Entries provided:
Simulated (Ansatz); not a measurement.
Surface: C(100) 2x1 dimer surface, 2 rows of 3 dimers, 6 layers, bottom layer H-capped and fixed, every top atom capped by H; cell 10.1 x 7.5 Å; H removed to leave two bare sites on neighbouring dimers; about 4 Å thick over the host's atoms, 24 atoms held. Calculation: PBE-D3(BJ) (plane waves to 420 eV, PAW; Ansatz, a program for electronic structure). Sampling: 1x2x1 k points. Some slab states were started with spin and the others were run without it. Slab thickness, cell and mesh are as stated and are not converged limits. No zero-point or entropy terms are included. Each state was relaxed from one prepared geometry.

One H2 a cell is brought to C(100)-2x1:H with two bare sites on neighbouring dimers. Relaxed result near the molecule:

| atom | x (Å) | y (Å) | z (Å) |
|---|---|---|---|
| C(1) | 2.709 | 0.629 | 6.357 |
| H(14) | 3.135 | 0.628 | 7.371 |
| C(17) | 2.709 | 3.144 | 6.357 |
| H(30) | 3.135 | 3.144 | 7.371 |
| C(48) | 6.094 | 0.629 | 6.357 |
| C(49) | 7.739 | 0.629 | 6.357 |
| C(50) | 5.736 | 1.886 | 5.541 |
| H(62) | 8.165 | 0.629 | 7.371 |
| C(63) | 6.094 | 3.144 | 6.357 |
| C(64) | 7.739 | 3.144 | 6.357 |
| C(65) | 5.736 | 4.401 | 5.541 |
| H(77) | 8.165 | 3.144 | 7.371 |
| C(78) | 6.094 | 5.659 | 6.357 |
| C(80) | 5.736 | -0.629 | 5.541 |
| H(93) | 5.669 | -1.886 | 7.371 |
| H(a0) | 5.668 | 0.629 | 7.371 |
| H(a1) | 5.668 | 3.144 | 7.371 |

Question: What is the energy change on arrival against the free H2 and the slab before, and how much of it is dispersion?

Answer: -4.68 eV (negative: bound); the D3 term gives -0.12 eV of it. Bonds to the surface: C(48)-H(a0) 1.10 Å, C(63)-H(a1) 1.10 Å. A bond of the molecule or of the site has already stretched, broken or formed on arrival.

Work task:
Only the lines from the start of the listing through the line with "5.668 | 3.144 | 7.371 |" should be repeated, each exactly as it stands.

Answer box:
Simulated (Ansatz); not a measurement.
Surface: C(100) 2x1 dimer surface, 2 rows of 3 dimers, 6 layers, bottom layer H-capped and fixed, every top atom capped by H; cell 10.1 x 7.5 Å; H removed to leave two bare sites on neighbouring dimers; about 4 Å thick over the host's atoms, 24 atoms held. Calculation: PBE-D3(BJ) (plane waves to 420 eV, PAW; Ansatz, a program for electronic structure). Sampling: 1x2x1 k points. Some slab states were started with spin and the others were run without it. Slab thickness, cell and mesh are as stated and are not converged limits. No zero-point or entropy terms are included. Each state was relaxed from one prepared geometry.

One H2 a cell is brought to C(100)-2x1:H with two bare sites on neighbouring dimers. Relaxed result near the molecule:

| atom | x (Å) | y (Å) | z (Å) |
|---|---|---|---|
| C(1) | 2.709 | 0.629 | 6.357 |
| H(14) | 3.135 | 0.628 | 7.371 |
| C(17) | 2.709 | 3.144 | 6.357 |
| H(30) | 3.135 | 3.144 | 7.371 |
| C(48) | 6.094 | 0.629 | 6.357 |
| C(49) | 7.739 | 0.629 | 6.357 |
| C(50) | 5.736 | 1.886 | 5.541 |
| H(62) | 8.165 | 0.629 | 7.371 |
| C(63) | 6.094 | 3.144 | 6.357 |
| C(64) | 7.739 | 3.144 | 6.357 |
| C(65) | 5.736 | 4.401 | 5.541 |
| H(77) | 8.165 | 3.144 | 7.371 |
| C(78) | 6.094 | 5.659 | 6.357 |
| C(80) | 5.736 | -0.629 | 5.541 |
| H(93) | 5.669 | -1.886 | 7.371 |
| H(a0) | 5.668 | 0.629 | 7.371 |
| H(a1) | 5.668 | 3.144 | 7.371 |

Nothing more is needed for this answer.